[Data extracts]
● ● ●

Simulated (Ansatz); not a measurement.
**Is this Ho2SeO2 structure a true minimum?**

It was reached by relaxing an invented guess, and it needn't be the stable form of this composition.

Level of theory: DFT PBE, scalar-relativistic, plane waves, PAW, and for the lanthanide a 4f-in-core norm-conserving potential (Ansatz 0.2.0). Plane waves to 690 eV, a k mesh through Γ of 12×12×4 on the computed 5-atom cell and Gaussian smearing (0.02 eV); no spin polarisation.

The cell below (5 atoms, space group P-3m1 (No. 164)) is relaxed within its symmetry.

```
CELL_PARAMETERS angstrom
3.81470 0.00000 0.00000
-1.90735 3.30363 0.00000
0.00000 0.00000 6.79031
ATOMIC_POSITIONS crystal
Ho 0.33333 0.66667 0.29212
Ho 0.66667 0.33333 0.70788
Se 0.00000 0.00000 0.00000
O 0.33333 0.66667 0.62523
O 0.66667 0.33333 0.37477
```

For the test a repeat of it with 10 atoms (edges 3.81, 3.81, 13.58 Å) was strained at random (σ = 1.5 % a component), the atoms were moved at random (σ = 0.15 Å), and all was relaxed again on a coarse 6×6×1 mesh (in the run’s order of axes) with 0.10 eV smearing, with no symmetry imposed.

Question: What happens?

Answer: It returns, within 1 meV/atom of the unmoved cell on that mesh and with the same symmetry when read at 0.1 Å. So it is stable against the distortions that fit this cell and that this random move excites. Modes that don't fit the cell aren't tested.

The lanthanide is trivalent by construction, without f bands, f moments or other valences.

● ● ●

[Work instruction] Would you set down, word for word, the lines from the opening of the entries above through the line with "Answer: It returns, within", both included, and no others?

[Reply]
Simulated (Ansatz); not a measurement.
**Is this Ho2SeO2 structure a true minimum?**

It was reached by relaxing an invented guess, and it needn't be the stable form of this composition.

Level of theory: DFT PBE, scalar-relativistic, plane waves, PAW, and for the lanthanide a 4f-in-core norm-conserving potential (Ansatz 0.2.0). Plane waves to 690 eV, a k mesh through Γ of 12×12×4 on the computed 5-atom cell and Gaussian smearing (0.02 eV); no spin polarisation.

The cell below (5 atoms, space group P-3m1 (No. 164)) is relaxed within its symmetry.

```
CELL_PARAMETERS angstrom
3.81470 0.00000 0.00000
-1.90735 3.30363 0.00000
0.00000 0.00000 6.79031
ATOMIC_POSITIONS crystal
Ho 0.33333 0.66667 0.29212
Ho 0.66667 0.33333 0.70788
Se 0.00000 0.00000 0.00000
O 0.33333 0.66667 0.62523
O 0.66667 0.33333 0.37477
```

For the test a repeat of it with 10 atoms (edges 3.81, 3.81, 13.58 Å) was strained at random (σ = 1.5 % a component), the atoms were moved at random (σ = 0.15 Å), and all was relaxed again on a coarse 6×6×1 mesh (in the run’s order of axes) with 0.10 eV smearing, with no symmetry imposed.

Question: What happens?

Answer: It returns, within 1 meV/atom of the unmoved cell on that mesh and with the same symmetry when read at 0.1 Å. So it is stable against the distortions that fit this cell and that this random move excites. Modes that don't fit the cell aren't tested.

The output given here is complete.